WORK INSTRUCTION: Could you set down exactly the lines in the records below between the line holding "The saved state" and the line holding "iterations | step was |", inclusive?

ENTRIES PROVIDED:
=====
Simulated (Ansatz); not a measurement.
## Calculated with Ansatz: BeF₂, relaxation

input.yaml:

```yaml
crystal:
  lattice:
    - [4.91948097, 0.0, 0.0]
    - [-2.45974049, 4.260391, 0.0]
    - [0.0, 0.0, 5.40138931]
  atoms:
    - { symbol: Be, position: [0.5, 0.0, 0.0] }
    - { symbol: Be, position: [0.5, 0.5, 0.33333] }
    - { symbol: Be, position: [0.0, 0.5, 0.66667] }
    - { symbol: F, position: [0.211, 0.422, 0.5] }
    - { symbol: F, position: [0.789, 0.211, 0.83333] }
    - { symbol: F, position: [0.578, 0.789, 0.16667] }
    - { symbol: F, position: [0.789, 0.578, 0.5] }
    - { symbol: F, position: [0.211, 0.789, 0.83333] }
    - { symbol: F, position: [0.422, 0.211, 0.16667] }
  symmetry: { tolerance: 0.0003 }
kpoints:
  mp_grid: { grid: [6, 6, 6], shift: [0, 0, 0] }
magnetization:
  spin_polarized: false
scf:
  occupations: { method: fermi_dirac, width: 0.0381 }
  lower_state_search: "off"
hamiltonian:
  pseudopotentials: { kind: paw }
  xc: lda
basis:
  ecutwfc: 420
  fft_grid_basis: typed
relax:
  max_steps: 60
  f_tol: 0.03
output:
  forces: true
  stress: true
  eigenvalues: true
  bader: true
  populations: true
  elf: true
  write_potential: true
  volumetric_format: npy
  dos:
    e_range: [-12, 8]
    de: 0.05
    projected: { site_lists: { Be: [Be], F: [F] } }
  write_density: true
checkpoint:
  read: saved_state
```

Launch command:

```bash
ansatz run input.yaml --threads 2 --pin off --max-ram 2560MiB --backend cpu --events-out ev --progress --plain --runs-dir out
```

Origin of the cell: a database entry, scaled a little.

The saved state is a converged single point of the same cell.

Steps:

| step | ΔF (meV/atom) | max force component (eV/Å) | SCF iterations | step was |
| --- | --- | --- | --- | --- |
=====

ANSWER SPACE:
The saved state is a converged single point of the same cell.

Steps:

| step | ΔF (meV/atom) | max force component (eV/Å) | SCF iterations | step was |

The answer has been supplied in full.